Work instruction
Copy out each line of the material below with no changes.

Available data
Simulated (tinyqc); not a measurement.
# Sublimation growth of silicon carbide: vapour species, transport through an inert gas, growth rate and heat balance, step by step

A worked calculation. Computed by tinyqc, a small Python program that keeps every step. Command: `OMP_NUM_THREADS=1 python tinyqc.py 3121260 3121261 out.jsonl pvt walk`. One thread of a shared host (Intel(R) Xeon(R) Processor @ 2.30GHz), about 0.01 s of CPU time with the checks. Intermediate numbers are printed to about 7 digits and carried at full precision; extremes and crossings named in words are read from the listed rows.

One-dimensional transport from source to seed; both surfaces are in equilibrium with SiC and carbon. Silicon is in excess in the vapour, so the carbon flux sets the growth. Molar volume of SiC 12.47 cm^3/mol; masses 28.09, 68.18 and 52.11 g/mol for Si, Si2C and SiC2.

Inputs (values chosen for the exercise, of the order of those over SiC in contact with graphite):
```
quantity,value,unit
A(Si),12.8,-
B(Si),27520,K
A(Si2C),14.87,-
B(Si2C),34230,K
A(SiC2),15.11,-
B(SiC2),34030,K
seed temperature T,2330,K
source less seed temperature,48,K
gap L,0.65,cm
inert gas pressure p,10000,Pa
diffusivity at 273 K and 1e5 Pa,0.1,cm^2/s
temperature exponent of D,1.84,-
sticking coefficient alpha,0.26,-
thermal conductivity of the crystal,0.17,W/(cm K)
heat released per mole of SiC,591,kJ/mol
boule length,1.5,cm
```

Answer space
Simulated (tinyqc); not a measurement.
# Sublimation growth of silicon carbide: vapour species, transport through an inert gas, growth rate and heat balance, step by step

A worked calculation. Computed by tinyqc, a small Python program that keeps every step. Command: `OMP_NUM_THREADS=1 python tinyqc.py 3121260 3121261 out.jsonl pvt walk`. One thread of a shared host (Intel(R) Xeon(R) Processor @ 2.30GHz), about 0.01 s of CPU time with the checks. Intermediate numbers are printed to about 7 digits and carried at full precision; extremes and crossings named in words are read from the listed rows.

One-dimensional transport from source to seed; both surfaces are in equilibrium with SiC and carbon. Silicon is in excess in the vapour, so the carbon flux sets the growth. Molar volume of SiC 12.47 cm^3/mol; masses 28.09, 68.18 and 52.11 g/mol for Si, Si2C and SiC2.

Inputs (values chosen for the exercise, of the order of those over SiC in contact with graphite):
```
quantity,value,unit
A(Si),12.8,-
B(Si),27520,K
A(Si2C),14.87,-
B(Si2C),34230,K
A(SiC2),15.11,-
B(SiC2),34030,K
seed temperature T,2330,K
source less seed temperature,48,K
gap L,0.65,cm
inert gas pressure p,10000,Pa
diffusivity at 273 K and 1e5 Pa,0.1,cm^2/s
temperature exponent of D,1.84,-
sticking coefficient alpha,0.26,-
thermal conductivity of the crystal,0.17,W/(cm K)
heat released per mole of SiC,591,kJ/mol
boule length,1.5,cm
```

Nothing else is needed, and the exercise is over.